(Information shown):
####

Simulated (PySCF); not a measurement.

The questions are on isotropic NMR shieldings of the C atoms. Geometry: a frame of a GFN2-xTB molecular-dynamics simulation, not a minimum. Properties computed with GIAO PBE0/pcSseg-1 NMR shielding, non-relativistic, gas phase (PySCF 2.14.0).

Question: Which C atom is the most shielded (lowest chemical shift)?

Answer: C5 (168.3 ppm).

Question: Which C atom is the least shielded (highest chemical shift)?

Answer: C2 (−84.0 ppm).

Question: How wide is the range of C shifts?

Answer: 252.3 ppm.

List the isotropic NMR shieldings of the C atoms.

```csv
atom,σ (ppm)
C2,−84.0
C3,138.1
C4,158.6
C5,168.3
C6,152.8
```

####

(Required action):
In the listing above, find the line containing "The questions are" and the line containing "Question: Which C atom is the least", then retype both and every line between them exactly, with nothing else.

(Reply):
The questions are on isotropic NMR shieldings of the C atoms. Geometry: a frame of a GFN2-xTB molecular-dynamics simulation, not a minimum. Properties computed with GIAO PBE0/pcSseg-1 NMR shielding, non-relativistic, gas phase (PySCF 2.14.0).

Question: Which C atom is the most shielded (lowest chemical shift)?

Answer: C5 (168.3 ppm).

Question: Which C atom is the least shielded (highest chemical shift)?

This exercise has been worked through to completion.